──────── Supplied entries

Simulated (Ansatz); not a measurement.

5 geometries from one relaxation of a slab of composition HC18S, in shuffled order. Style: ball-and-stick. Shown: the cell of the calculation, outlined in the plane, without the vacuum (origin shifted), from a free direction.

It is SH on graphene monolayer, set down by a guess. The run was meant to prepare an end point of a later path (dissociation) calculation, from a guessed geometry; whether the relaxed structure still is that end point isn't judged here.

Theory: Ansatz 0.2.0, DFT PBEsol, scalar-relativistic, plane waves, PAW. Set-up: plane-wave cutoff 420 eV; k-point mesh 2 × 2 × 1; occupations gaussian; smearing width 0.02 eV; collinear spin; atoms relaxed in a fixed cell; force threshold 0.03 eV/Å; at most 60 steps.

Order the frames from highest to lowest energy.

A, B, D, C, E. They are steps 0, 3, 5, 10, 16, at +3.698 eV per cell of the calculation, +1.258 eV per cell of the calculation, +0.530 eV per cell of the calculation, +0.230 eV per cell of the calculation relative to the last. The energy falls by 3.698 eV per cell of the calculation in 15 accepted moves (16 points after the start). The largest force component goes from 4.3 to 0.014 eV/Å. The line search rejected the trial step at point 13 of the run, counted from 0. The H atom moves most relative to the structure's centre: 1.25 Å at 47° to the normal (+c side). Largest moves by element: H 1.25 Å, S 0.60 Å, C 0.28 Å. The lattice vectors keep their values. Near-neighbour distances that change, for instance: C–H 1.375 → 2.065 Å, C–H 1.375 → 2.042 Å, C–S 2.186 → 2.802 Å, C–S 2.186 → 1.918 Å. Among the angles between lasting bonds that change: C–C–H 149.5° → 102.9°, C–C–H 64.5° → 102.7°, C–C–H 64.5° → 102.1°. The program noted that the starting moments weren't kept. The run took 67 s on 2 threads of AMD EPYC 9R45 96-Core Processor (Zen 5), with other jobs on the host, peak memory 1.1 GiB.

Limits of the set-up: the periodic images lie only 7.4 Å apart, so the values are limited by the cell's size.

────────────────

(Task item) Copy the records above faithfully. Begin at their first line, end at the line containing "A, B, D, C, E.", and include nothing else.

(Your response)
Simulated (Ansatz); not a measurement.

5 geometries from one relaxation of a slab of composition HC18S, in shuffled order. Style: ball-and-stick. Shown: the cell of the calculation, outlined in the plane, without the vacuum (origin shifted), from a free direction.

It is SH on graphene monolayer, set down by a guess. The run was meant to prepare an end point of a later path (dissociation) calculation, from a guessed geometry; whether the relaxed structure still is that end point isn't judged here.

Theory: Ansatz 0.2.0, DFT PBEsol, scalar-relativistic, plane waves, PAW. Set-up: plane-wave cutoff 420 eV; k-point mesh 2 × 2 × 1; occupations gaussian; smearing width 0.02 eV; collinear spin; atoms relaxed in a fixed cell; force threshold 0.03 eV/Å; at most 60 steps.

Order the frames from highest to lowest energy.

A, B, D, C, E. They are steps 0, 3, 5, 10, 16, at +3.698 eV per cell of the calculation, +1.258 eV per cell of the calculation, +0.530 eV per cell of the calculation, +0.230 eV per cell of the calculation relative to the last. The energy falls by 3.698 eV per cell of the calculation in 15 accepted moves (16 points after the start). The largest force component goes from 4.3 to 0.014 eV/Å. The line search rejected the trial step at point 13 of the run, counted from 0. The H atom moves most relative to the structure's centre: 1.25 Å at 47° to the normal (+c side). Largest moves by element: H 1.25 Å, S 0.60 Å, C 0.28 Å. The lattice vectors keep their values. Near-neighbour distances that change, for instance: C–H 1.375 → 2.065 Å, C–H 1.375 → 2.042 Å, C–S 2.186 → 2.802 Å, C–S 2.186 → 1.918 Å. Among the angles between lasting bonds that change: C–C–H 149.5° → 102.9°, C–C–H 64.5° → 102.7°, C–C–H 64.5° → 102.1°. The program noted that the starting moments weren't kept. The run took 67 s on 2 threads of AMD EPYC 9R45 96-Core Processor (Zen 5), with other jobs on the host, peak memory 1.1 GiB.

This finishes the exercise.